____ Extracted entries

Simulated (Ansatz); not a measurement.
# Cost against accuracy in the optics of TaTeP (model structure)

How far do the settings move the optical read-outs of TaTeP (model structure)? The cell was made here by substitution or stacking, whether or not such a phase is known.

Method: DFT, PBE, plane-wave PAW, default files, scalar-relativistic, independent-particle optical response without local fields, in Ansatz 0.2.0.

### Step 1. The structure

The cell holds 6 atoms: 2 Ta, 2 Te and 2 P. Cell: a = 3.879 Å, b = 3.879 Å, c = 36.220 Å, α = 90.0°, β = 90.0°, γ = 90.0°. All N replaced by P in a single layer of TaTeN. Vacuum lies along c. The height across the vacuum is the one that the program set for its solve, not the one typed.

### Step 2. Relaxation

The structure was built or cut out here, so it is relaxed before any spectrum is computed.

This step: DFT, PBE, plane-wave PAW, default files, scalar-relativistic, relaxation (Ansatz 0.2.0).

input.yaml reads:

________

● Work order: Output the material above exactly, but only from the line that carries "The cell holds" through the line that carries "This step: DFT, PBE, plane-wave".

● Written answer:
The cell holds 6 atoms: 2 Ta, 2 Te and 2 P. Cell: a = 3.879 Å, b = 3.879 Å, c = 36.220 Å, α = 90.0°, β = 90.0°, γ = 90.0°. All N replaced by P in a single layer of TaTeN. Vacuum lies along c. The height across the vacuum is the one that the program set for its solve, not the one typed.

### Step 2. Relaxation

The structure was built or cut out here, so it is relaxed before any spectrum is computed.

This step: DFT, PBE, plane-wave PAW, default files, scalar-relativistic, relaxation (Ansatz 0.2.0).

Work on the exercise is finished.